ACTIVITY:
Only the lines of the data below from the one with "## X-ray fluorescence of CaZn₂P₂O₈" through the one with "The depth is" are wanted. Repeat them exactly.

··········

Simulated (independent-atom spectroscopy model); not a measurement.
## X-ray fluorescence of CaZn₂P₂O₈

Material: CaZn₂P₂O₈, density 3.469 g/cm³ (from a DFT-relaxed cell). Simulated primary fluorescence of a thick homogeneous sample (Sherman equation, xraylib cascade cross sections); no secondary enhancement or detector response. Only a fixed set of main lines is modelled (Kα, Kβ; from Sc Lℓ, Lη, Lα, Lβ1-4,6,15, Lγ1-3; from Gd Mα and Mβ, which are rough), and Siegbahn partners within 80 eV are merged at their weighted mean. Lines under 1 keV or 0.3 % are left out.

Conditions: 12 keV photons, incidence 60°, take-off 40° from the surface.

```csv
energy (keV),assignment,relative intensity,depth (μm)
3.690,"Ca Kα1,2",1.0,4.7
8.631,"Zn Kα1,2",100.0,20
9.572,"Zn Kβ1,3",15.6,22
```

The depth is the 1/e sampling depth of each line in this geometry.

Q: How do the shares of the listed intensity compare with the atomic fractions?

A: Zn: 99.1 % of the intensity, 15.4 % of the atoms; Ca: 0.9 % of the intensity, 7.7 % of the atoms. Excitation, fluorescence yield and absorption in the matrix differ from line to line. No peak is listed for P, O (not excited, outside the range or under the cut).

··········

WORKED SOLUTION:
## X-ray fluorescence of CaZn₂P₂O₈

Material: CaZn₂P₂O₈, density 3.469 g/cm³ (from a DFT-relaxed cell). Simulated primary fluorescence of a thick homogeneous sample (Sherman equation, xraylib cascade cross sections); no secondary enhancement or detector response. Only a fixed set of main lines is modelled (Kα, Kβ; from Sc Lℓ, Lη, Lα, Lβ1-4,6,15, Lγ1-3; from Gd Mα and Mβ, which are rough), and Siegbahn partners within 80 eV are merged at their weighted mean. Lines under 1 keV or 0.3 % are left out.

Conditions: 12 keV photons, incidence 60°, take-off 40° from the surface.

```csv
energy (keV),assignment,relative intensity,depth (μm)
3.690,"Ca Kα1,2",1.0,4.7
8.631,"Zn Kα1,2",100.0,20
9.572,"Zn Kβ1,3",15.6,22
```

The depth is the 1/e sampling depth of each line in this geometry.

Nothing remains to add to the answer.